Requirement = Retype everything in the entries that follow, exactly as shown.

Records provided =
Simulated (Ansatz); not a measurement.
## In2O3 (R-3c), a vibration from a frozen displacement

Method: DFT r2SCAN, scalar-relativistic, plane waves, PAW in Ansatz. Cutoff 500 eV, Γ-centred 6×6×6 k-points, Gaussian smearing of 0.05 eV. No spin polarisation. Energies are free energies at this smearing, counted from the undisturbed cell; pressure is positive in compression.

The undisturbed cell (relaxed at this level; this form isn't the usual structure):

Task result =
Simulated (Ansatz); not a measurement.
## In2O3 (R-3c), a vibration from a frozen displacement

Method: DFT r2SCAN, scalar-relativistic, plane waves, PAW in Ansatz. Cutoff 500 eV, Γ-centred 6×6×6 k-points, Gaussian smearing of 0.05 eV. No spin polarisation. Energies are free energies at this smearing, counted from the undisturbed cell; pressure is positive in compression.

The undisturbed cell (relaxed at this level; this form isn't the usual structure):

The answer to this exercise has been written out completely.